□ □ □ □ □
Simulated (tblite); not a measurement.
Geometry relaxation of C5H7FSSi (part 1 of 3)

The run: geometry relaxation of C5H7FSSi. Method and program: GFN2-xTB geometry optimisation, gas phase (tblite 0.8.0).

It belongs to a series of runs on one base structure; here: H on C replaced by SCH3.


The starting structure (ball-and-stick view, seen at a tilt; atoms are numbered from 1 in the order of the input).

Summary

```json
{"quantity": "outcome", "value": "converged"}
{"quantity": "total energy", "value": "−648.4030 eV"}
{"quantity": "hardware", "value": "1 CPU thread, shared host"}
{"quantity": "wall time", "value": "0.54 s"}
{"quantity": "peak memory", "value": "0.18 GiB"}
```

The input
□ □ □ □ □

■ Required action
What you give back must be the stretch above, starting at the line with "The run: geometry" and ending at the line with "The starting structure", copied exactly.

■ Exercise answer
The run: geometry relaxation of C5H7FSSi. Method and program: GFN2-xTB geometry optimisation, gas phase (tblite 0.8.0).

It belongs to a series of runs on one base structure; here: H on C replaced by SCH3.


The starting structure (ball-and-stick view, seen at a tilt; atoms are numbered from 1 in the order of the input).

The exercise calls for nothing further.